> [Supplied material]:
····················

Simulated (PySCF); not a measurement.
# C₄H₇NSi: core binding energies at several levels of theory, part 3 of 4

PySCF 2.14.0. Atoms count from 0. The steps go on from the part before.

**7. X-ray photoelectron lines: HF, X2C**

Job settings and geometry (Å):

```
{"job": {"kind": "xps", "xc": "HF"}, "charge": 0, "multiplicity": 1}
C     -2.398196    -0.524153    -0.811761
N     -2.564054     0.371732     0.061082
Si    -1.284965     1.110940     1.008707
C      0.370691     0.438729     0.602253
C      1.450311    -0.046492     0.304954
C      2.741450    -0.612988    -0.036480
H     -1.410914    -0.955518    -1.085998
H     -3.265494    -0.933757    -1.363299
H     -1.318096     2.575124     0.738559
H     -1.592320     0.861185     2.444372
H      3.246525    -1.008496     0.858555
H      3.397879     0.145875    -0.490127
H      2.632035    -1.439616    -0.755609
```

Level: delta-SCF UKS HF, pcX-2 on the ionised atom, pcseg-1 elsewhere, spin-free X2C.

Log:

····················

> [Task item]: Please return exactly the lines from the opening line of the data above through the line with "Level: delta-SCF UKS", both included and nothing else.

> [Answer section]:
Simulated (PySCF); not a measurement.
# C₄H₇NSi: core binding energies at several levels of theory, part 3 of 4

PySCF 2.14.0. Atoms count from 0. The steps go on from the part before.

**7. X-ray photoelectron lines: HF, X2C**

Job settings and geometry (Å):

```
{"job": {"kind": "xps", "xc": "HF"}, "charge": 0, "multiplicity": 1}
C     -2.398196    -0.524153    -0.811761
N     -2.564054     0.371732     0.061082
Si    -1.284965     1.110940     1.008707
C      0.370691     0.438729     0.602253
C      1.450311    -0.046492     0.304954
C      2.741450    -0.612988    -0.036480
H     -1.410914    -0.955518    -1.085998
H     -3.265494    -0.933757    -1.363299
H     -1.318096     2.575124     0.738559
H     -1.592320     0.861185     2.444372
H      3.246525    -1.008496     0.858555
H      3.397879     0.145875    -0.490127
H      2.632035    -1.439616    -0.755609
```

Level: delta-SCF UKS HF, pcX-2 on the ionised atom, pcseg-1 elsewhere, spin-free X2C.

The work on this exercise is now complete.